The whole listing below is to be output exactly, with no line skipped.

* GIVEN ENTRIES *

┌──

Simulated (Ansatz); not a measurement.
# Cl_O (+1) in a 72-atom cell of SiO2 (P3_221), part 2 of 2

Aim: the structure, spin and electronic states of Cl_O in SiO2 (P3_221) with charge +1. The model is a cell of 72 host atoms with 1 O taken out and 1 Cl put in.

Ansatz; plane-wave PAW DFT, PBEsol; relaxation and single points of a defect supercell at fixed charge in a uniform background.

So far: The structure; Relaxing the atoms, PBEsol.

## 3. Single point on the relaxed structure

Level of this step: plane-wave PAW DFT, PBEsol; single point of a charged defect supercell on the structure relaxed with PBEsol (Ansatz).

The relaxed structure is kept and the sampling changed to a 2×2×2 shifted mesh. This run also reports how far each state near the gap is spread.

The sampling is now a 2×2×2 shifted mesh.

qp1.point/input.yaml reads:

└──

* YOUR SOLUTION *
Simulated (Ansatz); not a measurement.
# Cl_O (+1) in a 72-atom cell of SiO2 (P3_221), part 2 of 2

Aim: the structure, spin and electronic states of Cl_O in SiO2 (P3_221) with charge +1. The model is a cell of 72 host atoms with 1 O taken out and 1 Cl put in.

Ansatz; plane-wave PAW DFT, PBEsol; relaxation and single points of a defect supercell at fixed charge in a uniform background.

So far: The structure; Relaxing the atoms, PBEsol.

## 3. Single point on the relaxed structure

Level of this step: plane-wave PAW DFT, PBEsol; single point of a charged defect supercell on the structure relaxed with PBEsol (Ansatz).

The relaxed structure is kept and the sampling changed to a 2×2×2 shifted mesh. This run also reports how far each state near the gap is spread.

The sampling is now a 2×2×2 shifted mesh.

qp1.point/input.yaml reads:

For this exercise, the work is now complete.